DATASET RECORDS »
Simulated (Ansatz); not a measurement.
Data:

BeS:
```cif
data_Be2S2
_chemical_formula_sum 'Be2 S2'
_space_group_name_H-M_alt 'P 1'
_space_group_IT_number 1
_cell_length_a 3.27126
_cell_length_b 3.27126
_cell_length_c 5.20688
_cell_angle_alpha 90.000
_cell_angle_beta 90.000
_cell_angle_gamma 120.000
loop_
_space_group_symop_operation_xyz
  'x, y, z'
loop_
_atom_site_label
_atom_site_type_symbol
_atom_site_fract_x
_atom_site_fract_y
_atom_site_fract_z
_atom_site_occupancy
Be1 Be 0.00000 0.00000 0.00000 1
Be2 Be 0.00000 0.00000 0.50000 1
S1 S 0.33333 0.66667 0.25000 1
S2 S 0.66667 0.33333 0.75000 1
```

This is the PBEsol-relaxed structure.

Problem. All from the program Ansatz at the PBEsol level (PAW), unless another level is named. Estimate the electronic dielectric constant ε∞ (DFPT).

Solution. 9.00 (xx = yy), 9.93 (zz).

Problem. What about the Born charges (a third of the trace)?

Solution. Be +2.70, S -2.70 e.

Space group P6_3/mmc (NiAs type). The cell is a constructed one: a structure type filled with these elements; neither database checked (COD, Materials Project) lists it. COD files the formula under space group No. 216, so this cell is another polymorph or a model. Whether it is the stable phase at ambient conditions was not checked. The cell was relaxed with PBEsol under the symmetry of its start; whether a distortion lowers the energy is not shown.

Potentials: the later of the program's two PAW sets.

REQUIREMENT » In the entries above, the lines between the one holding "Solution. Be +2.70, S -2.70 e." and the one holding "Space group P6_3/mmc", inclusive, are to be printed exactly as written, and those alone.

ANSWER AREA »
Solution. Be +2.70, S -2.70 e.

Space group P6_3/mmc (NiAs type). The cell is a constructed one: a structure type filled with these elements; neither database checked (COD, Materials Project) lists it. COD files the formula under space group No. 216, so this cell is another polymorph or a model. Whether it is the stable phase at ambient conditions was not checked. The cell was relaxed with PBEsol under the symmetry of its start; whether a distortion lowers the energy is not shown.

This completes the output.